> _REQUIRED ACTION_:
Transcribe exactly each line of the entries, from the opening line to the line with "- k-points at the start of the run: 8", with both of those lines included.

> _RECORD EXTRACTS_:
______

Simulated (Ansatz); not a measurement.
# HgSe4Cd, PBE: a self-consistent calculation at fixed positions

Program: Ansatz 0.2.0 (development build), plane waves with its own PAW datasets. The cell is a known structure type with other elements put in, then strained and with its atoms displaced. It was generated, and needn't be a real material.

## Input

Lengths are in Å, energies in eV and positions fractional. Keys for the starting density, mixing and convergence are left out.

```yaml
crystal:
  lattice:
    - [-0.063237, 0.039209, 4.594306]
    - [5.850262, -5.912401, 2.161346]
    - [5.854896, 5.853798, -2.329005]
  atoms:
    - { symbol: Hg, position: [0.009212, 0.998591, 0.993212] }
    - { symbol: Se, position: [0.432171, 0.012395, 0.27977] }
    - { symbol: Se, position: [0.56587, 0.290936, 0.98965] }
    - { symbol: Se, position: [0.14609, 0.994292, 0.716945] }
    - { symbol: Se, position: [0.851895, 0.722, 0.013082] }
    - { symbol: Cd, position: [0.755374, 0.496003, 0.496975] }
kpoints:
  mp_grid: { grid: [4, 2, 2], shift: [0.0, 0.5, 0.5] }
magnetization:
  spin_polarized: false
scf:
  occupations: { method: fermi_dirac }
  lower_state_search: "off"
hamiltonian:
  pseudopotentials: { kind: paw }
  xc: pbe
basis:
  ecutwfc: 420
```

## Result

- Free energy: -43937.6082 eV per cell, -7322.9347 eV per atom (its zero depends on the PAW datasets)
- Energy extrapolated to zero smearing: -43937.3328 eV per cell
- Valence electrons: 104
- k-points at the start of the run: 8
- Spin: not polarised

______

> _ANSWER AREA_:
Simulated (Ansatz); not a measurement.
# HgSe4Cd, PBE: a self-consistent calculation at fixed positions

Program: Ansatz 0.2.0 (development build), plane waves with its own PAW datasets. The cell is a known structure type with other elements put in, then strained and with its atoms displaced. It was generated, and needn't be a real material.

## Input

Lengths are in Å, energies in eV and positions fractional. Keys for the starting density, mixing and convergence are left out.

```yaml
crystal:
  lattice:
    - [-0.063237, 0.039209, 4.594306]
    - [5.850262, -5.912401, 2.161346]
    - [5.854896, 5.853798, -2.329005]
  atoms:
    - { symbol: Hg, position: [0.009212, 0.998591, 0.993212] }
    - { symbol: Se, position: [0.432171, 0.012395, 0.27977] }
    - { symbol: Se, position: [0.56587, 0.290936, 0.98965] }
    - { symbol: Se, position: [0.14609, 0.994292, 0.716945] }
    - { symbol: Se, position: [0.851895, 0.722, 0.013082] }
    - { symbol: Cd, position: [0.755374, 0.496003, 0.496975] }
kpoints:
  mp_grid: { grid: [4, 2, 2], shift: [0.0, 0.5, 0.5] }
magnetization:
  spin_polarized: false
scf:
  occupations: { method: fermi_dirac }
  lower_state_search: "off"
hamiltonian:
  pseudopotentials: { kind: paw }
  xc: pbe
basis:
  ecutwfc: 420
```

## Result

- Free energy: -43937.6082 eV per cell, -7322.9347 eV per atom (its zero depends on the PAW datasets)
- Energy extrapolated to zero smearing: -43937.3328 eV per cell
- Valence electrons: 104
- k-points at the start of the run: 8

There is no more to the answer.